- Opening Delimiter -

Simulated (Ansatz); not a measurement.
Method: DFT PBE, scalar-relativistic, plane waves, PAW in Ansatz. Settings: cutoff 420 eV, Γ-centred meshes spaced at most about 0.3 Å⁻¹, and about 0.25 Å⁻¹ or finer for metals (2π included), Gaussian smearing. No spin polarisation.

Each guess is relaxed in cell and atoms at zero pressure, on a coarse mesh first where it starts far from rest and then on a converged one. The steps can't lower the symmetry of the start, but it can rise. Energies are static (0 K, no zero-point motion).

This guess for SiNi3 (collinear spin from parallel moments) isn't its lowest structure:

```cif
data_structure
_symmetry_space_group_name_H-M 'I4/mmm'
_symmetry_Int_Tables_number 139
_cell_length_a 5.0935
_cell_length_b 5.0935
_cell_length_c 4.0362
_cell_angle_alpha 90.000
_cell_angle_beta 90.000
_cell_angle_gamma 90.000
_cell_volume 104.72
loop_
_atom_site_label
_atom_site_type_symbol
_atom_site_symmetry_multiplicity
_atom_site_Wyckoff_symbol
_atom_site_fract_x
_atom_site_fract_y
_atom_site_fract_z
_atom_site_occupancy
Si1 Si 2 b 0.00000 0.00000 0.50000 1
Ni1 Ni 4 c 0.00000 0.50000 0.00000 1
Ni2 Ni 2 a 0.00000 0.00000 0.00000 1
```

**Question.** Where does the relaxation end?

- Closing Delimiter -

» WORK REQUEST
Extract the listing in its entirety, matching it exactly.

» WORKED SOLUTION
Simulated (Ansatz); not a measurement.
Method: DFT PBE, scalar-relativistic, plane waves, PAW in Ansatz. Settings: cutoff 420 eV, Γ-centred meshes spaced at most about 0.3 Å⁻¹, and about 0.25 Å⁻¹ or finer for metals (2π included), Gaussian smearing. No spin polarisation.

Each guess is relaxed in cell and atoms at zero pressure, on a coarse mesh first where it starts far from rest and then on a converged one. The steps can't lower the symmetry of the start, but it can rise. Energies are static (0 K, no zero-point motion).

This guess for SiNi3 (collinear spin from parallel moments) isn't its lowest structure:

```cif
data_structure
_symmetry_space_group_name_H-M 'I4/mmm'
_symmetry_Int_Tables_number 139
_cell_length_a 5.0935
_cell_length_b 5.0935
_cell_length_c 4.0362
_cell_angle_alpha 90.000
_cell_angle_beta 90.000
_cell_angle_gamma 90.000
_cell_volume 104.72
loop_
_atom_site_label
_atom_site_type_symbol
_atom_site_symmetry_multiplicity
_atom_site_Wyckoff_symbol
_atom_site_fract_x
_atom_site_fract_y
_atom_site_fract_z
_atom_site_occupancy
Si1 Si 2 b 0.00000 0.00000 0.50000 1
Ni1 Ni 4 c 0.00000 0.50000 0.00000 1
Ni2 Ni 2 a 0.00000 0.00000 0.00000 1
```

**Question.** Where does the relaxation end?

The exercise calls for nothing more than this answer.